**RAW DATA:**
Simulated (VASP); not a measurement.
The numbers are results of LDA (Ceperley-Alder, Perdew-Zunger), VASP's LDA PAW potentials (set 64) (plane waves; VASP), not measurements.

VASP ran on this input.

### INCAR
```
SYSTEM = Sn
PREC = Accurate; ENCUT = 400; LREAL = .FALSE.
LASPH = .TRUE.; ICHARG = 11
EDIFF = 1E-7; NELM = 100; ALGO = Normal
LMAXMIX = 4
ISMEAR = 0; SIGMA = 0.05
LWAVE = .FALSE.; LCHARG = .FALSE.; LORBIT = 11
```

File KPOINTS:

**ACTION ITEM:**
Repeat the listing exactly.

**EXERCISE RESULT:**
Simulated (VASP); not a measurement.
The numbers are results of LDA (Ceperley-Alder, Perdew-Zunger), VASP's LDA PAW potentials (set 64) (plane waves; VASP), not measurements.

VASP ran on this input.

### INCAR
```
SYSTEM = Sn
PREC = Accurate; ENCUT = 400; LREAL = .FALSE.
LASPH = .TRUE.; ICHARG = 11
EDIFF = 1E-7; NELM = 100; ALGO = Normal
LMAXMIX = 4
ISMEAR = 0; SIGMA = 0.05
LWAVE = .FALSE.; LCHARG = .FALSE.; LORBIT = 11
```

File KPOINTS:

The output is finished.